» **Supplied material**:
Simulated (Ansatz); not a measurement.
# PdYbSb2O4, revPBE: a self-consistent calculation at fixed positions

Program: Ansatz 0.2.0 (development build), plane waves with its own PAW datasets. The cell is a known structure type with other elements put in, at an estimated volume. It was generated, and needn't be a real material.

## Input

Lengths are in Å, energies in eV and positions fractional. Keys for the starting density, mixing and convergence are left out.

» **Task item**:
Set down every record once more, exactly as written.

» **Response box**:
Simulated (Ansatz); not a measurement.
# PdYbSb2O4, revPBE: a self-consistent calculation at fixed positions

Program: Ansatz 0.2.0 (development build), plane waves with its own PAW datasets. The cell is a known structure type with other elements put in, at an estimated volume. It was generated, and needn't be a real material.

## Input

Lengths are in Å, energies in eV and positions fractional. Keys for the starting density, mixing and convergence are left out.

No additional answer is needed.